Task item:
In the listing below, find the line with "VASP 6.6.1, plane" and the line with "Properties are meant". Repeat those two lines and all lines between them exactly.

Records shown:
§

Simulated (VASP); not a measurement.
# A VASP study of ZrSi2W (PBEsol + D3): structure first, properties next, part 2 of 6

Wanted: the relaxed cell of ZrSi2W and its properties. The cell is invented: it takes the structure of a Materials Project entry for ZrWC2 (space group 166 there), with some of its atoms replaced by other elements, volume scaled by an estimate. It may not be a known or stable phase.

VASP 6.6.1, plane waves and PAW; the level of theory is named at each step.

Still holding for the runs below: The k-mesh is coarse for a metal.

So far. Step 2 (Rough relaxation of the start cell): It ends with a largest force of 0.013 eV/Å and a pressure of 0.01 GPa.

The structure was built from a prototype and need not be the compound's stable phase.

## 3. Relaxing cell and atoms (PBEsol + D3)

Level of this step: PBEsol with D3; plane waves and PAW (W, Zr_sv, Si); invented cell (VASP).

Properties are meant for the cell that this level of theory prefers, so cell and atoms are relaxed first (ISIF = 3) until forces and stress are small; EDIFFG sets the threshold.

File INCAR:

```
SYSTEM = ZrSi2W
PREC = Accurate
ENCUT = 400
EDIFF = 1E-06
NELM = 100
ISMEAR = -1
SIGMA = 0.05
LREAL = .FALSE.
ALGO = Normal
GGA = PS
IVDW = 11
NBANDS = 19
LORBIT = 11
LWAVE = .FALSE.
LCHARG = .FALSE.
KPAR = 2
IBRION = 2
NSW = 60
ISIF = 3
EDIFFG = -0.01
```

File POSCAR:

§

Answer area:
VASP 6.6.1, plane waves and PAW; the level of theory is named at each step.

Still holding for the runs below: The k-mesh is coarse for a metal.

So far. Step 2 (Rough relaxation of the start cell): It ends with a largest force of 0.013 eV/Å and a pressure of 0.01 GPa.

The structure was built from a prototype and need not be the compound's stable phase.

## 3. Relaxing cell and atoms (PBEsol + D3)

Level of this step: PBEsol with D3; plane waves and PAW (W, Zr_sv, Si); invented cell (VASP).

Properties are meant for the cell that this level of theory prefers, so cell and atoms are relaxed first (ISIF = 3) until forces and stress are small; EDIFFG sets the threshold.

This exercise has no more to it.